━━━ Provided data ━━━

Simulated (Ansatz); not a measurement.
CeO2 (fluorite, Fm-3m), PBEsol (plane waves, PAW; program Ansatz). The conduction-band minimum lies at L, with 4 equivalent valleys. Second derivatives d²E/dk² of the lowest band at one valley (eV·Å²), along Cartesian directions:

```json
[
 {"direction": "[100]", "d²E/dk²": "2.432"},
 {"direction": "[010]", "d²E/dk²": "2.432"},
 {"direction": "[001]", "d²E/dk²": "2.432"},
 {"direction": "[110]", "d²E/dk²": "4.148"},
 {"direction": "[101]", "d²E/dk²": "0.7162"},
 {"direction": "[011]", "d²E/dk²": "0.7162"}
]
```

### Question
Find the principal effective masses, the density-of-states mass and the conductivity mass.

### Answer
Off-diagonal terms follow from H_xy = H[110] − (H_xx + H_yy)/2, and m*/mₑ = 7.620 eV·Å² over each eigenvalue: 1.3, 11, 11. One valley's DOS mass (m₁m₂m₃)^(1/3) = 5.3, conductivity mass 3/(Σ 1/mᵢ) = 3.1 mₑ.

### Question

━━━

All of the entries must be written out exactly as they stand.

→ Written solution
Simulated (Ansatz); not a measurement.
CeO2 (fluorite, Fm-3m), PBEsol (plane waves, PAW; program Ansatz). The conduction-band minimum lies at L, with 4 equivalent valleys. Second derivatives d²E/dk² of the lowest band at one valley (eV·Å²), along Cartesian directions:

```json
[
 {"direction": "[100]", "d²E/dk²": "2.432"},
 {"direction": "[010]", "d²E/dk²": "2.432"},
 {"direction": "[001]", "d²E/dk²": "2.432"},
 {"direction": "[110]", "d²E/dk²": "4.148"},
 {"direction": "[101]", "d²E/dk²": "0.7162"},
 {"direction": "[011]", "d²E/dk²": "0.7162"}
]
```

### Question
Find the principal effective masses, the density-of-states mass and the conductivity mass.

### Answer
Off-diagonal terms follow from H_xy = H[110] − (H_xx + H_yy)/2, and m*/mₑ = 7.620 eV·Å² over each eigenvalue: 1.3, 11, 11. One valley's DOS mass (m₁m₂m₃)^(1/3) = 5.3, conductivity mass 3/(Σ 1/mᵢ) = 3.1 mₑ.

### Question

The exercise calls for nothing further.